## WORK ORDER
Every record below, from first to last: print it exactly as shown.

..............................

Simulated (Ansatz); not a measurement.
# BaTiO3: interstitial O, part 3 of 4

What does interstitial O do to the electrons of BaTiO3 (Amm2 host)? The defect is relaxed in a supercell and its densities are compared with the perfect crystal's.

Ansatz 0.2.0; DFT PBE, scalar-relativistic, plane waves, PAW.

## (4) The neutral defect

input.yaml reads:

..............................

## ANSWER SECTION
Simulated (Ansatz); not a measurement.
# BaTiO3: interstitial O, part 3 of 4

What does interstitial O do to the electrons of BaTiO3 (Amm2 host)? The defect is relaxed in a supercell and its densities are compared with the perfect crystal's.

Ansatz 0.2.0; DFT PBE, scalar-relativistic, plane waves, PAW.

## (4) The neutral defect

input.yaml reads:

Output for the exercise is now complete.